Retype all of the data exactly as given.

***** INFORMATION

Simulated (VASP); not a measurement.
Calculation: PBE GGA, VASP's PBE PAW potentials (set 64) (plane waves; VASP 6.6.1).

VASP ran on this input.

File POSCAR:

**********

→ **YOUR RESPONSE**:
Simulated (VASP); not a measurement.
Calculation: PBE GGA, VASP's PBE PAW potentials (set 64) (plane waves; VASP 6.6.1).

VASP ran on this input.

File POSCAR:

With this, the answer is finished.